·····
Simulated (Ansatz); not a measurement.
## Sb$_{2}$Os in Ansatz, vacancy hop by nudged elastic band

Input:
·····

## Work instruction
Send back each record exactly as it stands.

## Response area
Simulated (Ansatz); not a measurement.
## Sb$_{2}$Os in Ansatz, vacancy hop by nudged elastic band

Input:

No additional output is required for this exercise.